[Source data]
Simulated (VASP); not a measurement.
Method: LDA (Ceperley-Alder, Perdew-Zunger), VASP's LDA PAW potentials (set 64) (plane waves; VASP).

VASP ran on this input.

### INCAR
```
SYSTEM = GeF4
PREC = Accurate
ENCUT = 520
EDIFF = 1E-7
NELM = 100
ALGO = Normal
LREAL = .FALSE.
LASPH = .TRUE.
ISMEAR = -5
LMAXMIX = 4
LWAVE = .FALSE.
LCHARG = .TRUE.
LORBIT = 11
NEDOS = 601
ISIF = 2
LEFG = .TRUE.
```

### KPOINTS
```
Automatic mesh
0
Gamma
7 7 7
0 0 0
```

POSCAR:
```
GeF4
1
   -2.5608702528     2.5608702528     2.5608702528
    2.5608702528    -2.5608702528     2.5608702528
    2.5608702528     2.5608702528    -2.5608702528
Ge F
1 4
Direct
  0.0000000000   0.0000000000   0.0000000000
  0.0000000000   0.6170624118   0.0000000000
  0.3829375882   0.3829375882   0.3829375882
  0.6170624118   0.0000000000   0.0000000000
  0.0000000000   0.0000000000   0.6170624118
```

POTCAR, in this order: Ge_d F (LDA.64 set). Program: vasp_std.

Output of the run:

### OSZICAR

[Work task] The entries above hold a line with "Method: LDA (Ceperley-Alder, Perdew-Zunger), VASP's" and a later line with "Output of the". Write out exactly those lines and all lines between, nothing more.

[Reply]
Method: LDA (Ceperley-Alder, Perdew-Zunger), VASP's LDA PAW potentials (set 64) (plane waves; VASP).

VASP ran on this input.

### INCAR
```
SYSTEM = GeF4
PREC = Accurate
ENCUT = 520
EDIFF = 1E-7
NELM = 100
ALGO = Normal
LREAL = .FALSE.
LASPH = .TRUE.
ISMEAR = -5
LMAXMIX = 4
LWAVE = .FALSE.
LCHARG = .TRUE.
LORBIT = 11
NEDOS = 601
ISIF = 2
LEFG = .TRUE.
```

### KPOINTS
```
Automatic mesh
0
Gamma
7 7 7
0 0 0
```

POSCAR:
```
GeF4
1
   -2.5608702528     2.5608702528     2.5608702528
    2.5608702528    -2.5608702528     2.5608702528
    2.5608702528     2.5608702528    -2.5608702528
Ge F
1 4
Direct
  0.0000000000   0.0000000000   0.0000000000
  0.0000000000   0.6170624118   0.0000000000
  0.3829375882   0.3829375882   0.3829375882
  0.6170624118   0.0000000000   0.0000000000
  0.0000000000   0.0000000000   0.6170624118
```

POTCAR, in this order: Ge_d F (LDA.64 set). Program: vasp_std.

Output of the run:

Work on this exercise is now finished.